Data supplied >>
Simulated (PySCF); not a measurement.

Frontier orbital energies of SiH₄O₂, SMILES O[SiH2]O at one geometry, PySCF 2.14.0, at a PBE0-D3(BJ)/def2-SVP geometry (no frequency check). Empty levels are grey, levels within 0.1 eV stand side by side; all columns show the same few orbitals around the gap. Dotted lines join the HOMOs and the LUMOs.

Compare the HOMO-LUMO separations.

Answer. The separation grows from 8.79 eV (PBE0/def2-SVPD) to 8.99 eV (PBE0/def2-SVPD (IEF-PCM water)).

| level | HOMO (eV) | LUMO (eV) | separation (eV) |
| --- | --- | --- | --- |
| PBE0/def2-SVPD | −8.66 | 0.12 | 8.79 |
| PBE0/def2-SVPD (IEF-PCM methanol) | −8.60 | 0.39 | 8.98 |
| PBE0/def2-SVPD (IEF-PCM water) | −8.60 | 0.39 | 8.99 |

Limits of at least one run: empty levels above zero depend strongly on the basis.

Exercise >>
What do the lines above say from the one containing "0.39 | 8.98 |" down to the one containing "0.39 | 8.99 |"? Return them exactly, both end lines included, and only them.

Result >>
| PBE0/def2-SVPD (IEF-PCM methanol) | −8.60 | 0.39 | 8.98 |
| PBE0/def2-SVPD (IEF-PCM water) | −8.60 | 0.39 | 8.99 |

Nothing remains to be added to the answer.